◆ ◆ ◆ ◆
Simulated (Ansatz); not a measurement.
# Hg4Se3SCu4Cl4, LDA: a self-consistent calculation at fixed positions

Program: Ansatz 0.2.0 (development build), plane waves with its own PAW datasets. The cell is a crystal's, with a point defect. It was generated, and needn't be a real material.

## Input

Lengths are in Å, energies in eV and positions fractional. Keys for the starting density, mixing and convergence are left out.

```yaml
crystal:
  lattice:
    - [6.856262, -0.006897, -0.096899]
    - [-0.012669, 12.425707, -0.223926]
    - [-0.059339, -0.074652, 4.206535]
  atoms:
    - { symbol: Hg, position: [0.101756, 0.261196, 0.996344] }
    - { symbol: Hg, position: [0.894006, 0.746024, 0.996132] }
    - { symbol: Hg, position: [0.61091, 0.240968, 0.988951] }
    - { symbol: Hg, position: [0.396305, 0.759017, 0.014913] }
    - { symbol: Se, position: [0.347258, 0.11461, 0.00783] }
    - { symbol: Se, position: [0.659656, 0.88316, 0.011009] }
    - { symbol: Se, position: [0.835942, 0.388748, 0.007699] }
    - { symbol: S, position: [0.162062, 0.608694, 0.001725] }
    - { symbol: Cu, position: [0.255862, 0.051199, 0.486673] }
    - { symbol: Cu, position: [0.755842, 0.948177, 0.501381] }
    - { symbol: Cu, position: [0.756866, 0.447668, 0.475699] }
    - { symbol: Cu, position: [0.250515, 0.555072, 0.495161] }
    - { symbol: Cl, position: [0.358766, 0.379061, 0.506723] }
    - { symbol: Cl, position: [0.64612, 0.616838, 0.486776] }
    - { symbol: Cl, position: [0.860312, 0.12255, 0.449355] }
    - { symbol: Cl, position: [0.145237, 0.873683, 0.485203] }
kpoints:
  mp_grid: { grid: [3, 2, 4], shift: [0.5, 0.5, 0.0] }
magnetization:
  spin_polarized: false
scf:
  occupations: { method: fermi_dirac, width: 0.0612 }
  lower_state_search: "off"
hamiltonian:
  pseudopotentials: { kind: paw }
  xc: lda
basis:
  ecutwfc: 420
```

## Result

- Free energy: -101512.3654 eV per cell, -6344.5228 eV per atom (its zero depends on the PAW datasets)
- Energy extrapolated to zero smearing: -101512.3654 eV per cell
◆ ◆ ◆ ◆

- _Brief_
An exact copy of the lines above, from the one containing "# Hg4Se3SCu4Cl4, LDA: a" down to the one containing "Program: Ansatz 0.2.0" and including both, is the whole answer; retype it and nothing else.

- _Result_
# Hg4Se3SCu4Cl4, LDA: a self-consistent calculation at fixed positions

Program: Ansatz 0.2.0 (development build), plane waves with its own PAW datasets. The cell is a crystal's, with a point defect. It was generated, and needn't be a real material.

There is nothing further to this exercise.